◆ ◆ ◆ ◆ ◆

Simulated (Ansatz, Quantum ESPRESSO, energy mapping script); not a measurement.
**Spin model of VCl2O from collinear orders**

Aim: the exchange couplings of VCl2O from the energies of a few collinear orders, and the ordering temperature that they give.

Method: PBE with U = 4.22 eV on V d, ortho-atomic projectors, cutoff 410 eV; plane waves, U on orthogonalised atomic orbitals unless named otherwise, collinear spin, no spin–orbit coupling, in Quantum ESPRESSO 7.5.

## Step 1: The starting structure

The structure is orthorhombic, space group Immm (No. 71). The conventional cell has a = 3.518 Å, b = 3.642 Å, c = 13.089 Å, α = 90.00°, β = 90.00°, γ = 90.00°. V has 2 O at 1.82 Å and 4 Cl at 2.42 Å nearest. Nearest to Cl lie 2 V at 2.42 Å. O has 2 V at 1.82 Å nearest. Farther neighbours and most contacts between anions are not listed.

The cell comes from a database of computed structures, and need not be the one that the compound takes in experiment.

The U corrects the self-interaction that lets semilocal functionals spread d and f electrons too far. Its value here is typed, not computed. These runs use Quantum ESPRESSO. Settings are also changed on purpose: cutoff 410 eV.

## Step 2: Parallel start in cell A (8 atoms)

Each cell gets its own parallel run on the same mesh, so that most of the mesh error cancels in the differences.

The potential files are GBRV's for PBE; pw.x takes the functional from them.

◆ ◆ ◆ ◆ ◆

§ **Activity**: Each record must be reproduced exactly, with nothing missing.

§ **Answer area**:
Simulated (Ansatz, Quantum ESPRESSO, energy mapping script); not a measurement.
**Spin model of VCl2O from collinear orders**

Aim: the exchange couplings of VCl2O from the energies of a few collinear orders, and the ordering temperature that they give.

Method: PBE with U = 4.22 eV on V d, ortho-atomic projectors, cutoff 410 eV; plane waves, U on orthogonalised atomic orbitals unless named otherwise, collinear spin, no spin–orbit coupling, in Quantum ESPRESSO 7.5.

## Step 1: The starting structure

The structure is orthorhombic, space group Immm (No. 71). The conventional cell has a = 3.518 Å, b = 3.642 Å, c = 13.089 Å, α = 90.00°, β = 90.00°, γ = 90.00°. V has 2 O at 1.82 Å and 4 Cl at 2.42 Å nearest. Nearest to Cl lie 2 V at 2.42 Å. O has 2 V at 1.82 Å nearest. Farther neighbours and most contacts between anions are not listed.

The cell comes from a database of computed structures, and need not be the one that the compound takes in experiment.

The U corrects the self-interaction that lets semilocal functionals spread d and f electrons too far. Its value here is typed, not computed. These runs use Quantum ESPRESSO. Settings are also changed on purpose: cutoff 410 eV.

## Step 2: Parallel start in cell A (8 atoms)

Each cell gets its own parallel run on the same mesh, so that most of the mesh error cancels in the differences.

The potential files are GBRV's for PBE; pw.x takes the functional from them.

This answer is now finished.